*Assigned task:* Once the line containing "Wanted: the lowest" has been printed, stop; print every line before it exactly, starting at the top of the material below.

*Supplied material:*
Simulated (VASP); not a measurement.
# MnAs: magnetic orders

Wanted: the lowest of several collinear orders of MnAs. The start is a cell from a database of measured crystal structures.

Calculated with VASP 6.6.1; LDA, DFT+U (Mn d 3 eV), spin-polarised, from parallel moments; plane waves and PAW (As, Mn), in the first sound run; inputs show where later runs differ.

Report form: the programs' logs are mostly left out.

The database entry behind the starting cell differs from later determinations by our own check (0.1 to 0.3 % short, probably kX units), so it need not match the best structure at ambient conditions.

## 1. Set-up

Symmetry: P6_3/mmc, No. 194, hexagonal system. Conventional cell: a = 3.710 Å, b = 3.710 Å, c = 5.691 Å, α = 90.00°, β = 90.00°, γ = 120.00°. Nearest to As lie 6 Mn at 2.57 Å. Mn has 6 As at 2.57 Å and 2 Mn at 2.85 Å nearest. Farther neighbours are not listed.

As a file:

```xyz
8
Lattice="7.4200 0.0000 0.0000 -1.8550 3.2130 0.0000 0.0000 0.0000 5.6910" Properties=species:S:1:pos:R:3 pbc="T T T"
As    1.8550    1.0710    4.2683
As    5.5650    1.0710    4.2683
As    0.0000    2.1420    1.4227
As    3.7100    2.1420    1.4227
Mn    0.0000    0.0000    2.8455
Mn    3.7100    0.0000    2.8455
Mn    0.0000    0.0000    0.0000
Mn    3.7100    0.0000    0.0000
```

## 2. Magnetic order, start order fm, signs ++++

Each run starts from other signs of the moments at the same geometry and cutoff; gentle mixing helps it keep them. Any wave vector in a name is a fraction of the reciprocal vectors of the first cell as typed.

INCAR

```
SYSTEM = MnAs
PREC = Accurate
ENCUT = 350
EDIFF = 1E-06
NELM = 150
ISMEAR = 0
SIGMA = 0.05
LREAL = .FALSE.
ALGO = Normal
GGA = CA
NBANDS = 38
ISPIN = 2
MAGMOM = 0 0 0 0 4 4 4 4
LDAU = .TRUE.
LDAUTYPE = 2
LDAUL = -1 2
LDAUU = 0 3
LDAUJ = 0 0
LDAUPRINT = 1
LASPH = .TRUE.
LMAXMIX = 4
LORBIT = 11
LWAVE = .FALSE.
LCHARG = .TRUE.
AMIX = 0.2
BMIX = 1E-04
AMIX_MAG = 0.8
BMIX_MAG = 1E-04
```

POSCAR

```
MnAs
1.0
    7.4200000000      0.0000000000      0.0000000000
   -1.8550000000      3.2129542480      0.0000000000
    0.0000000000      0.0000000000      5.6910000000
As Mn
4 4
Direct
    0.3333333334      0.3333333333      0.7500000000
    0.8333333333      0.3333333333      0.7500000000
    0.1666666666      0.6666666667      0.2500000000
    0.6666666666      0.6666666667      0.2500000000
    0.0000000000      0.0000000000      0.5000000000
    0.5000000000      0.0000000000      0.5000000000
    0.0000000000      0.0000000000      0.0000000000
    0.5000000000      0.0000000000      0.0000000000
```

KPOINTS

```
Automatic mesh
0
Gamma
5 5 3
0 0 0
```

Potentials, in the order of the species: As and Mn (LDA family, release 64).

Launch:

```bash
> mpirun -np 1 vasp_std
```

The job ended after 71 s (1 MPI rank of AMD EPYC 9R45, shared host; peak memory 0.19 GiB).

*Problem solution:*
Simulated (VASP); not a measurement.
# MnAs: magnetic orders

Wanted: the lowest of several collinear orders of MnAs. The start is a cell from a database of measured crystal structures.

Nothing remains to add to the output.